▶ [Assigned task]: Nothing in the data may be altered; restate all of it exactly.

▶ [Data extracts]:
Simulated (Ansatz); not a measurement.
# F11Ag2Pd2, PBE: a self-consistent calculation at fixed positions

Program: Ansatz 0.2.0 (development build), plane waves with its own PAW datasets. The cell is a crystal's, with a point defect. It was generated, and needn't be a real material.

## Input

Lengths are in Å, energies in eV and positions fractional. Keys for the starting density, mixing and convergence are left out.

▶ [Answer box]:
Simulated (Ansatz); not a measurement.
# F11Ag2Pd2, PBE: a self-consistent calculation at fixed positions

Program: Ansatz 0.2.0 (development build), plane waves with its own PAW datasets. The cell is a crystal's, with a point defect. It was generated, and needn't be a real material.

## Input

Lengths are in Å, energies in eV and positions fractional. Keys for the starting density, mixing and convergence are left out.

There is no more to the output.